================

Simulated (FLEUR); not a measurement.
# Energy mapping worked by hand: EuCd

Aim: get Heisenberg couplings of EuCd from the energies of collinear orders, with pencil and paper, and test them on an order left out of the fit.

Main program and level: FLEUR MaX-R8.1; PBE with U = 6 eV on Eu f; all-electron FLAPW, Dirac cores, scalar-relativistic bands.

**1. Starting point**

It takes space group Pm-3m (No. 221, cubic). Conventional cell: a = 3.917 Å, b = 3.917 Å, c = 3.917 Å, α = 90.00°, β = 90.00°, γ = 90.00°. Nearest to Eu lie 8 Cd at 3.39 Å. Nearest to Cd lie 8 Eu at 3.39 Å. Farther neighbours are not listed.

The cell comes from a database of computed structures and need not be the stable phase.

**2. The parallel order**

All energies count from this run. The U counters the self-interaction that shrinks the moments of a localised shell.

================

_Assignment_
Copy all data exactly, start to finish.

_Answer area_
Simulated (FLEUR); not a measurement.
# Energy mapping worked by hand: EuCd

Aim: get Heisenberg couplings of EuCd from the energies of collinear orders, with pencil and paper, and test them on an order left out of the fit.

Main program and level: FLEUR MaX-R8.1; PBE with U = 6 eV on Eu f; all-electron FLAPW, Dirac cores, scalar-relativistic bands.

**1. Starting point**

It takes space group Pm-3m (No. 221, cubic). Conventional cell: a = 3.917 Å, b = 3.917 Å, c = 3.917 Å, α = 90.00°, β = 90.00°, γ = 90.00°. Nearest to Eu lie 8 Cd at 3.39 Å. Nearest to Cd lie 8 Eu at 3.39 Å. Farther neighbours are not listed.

The cell comes from a database of computed structures and need not be the stable phase.

**2. The parallel order**

All energies count from this run. The U counters the self-interaction that shrinks the moments of a localised shell.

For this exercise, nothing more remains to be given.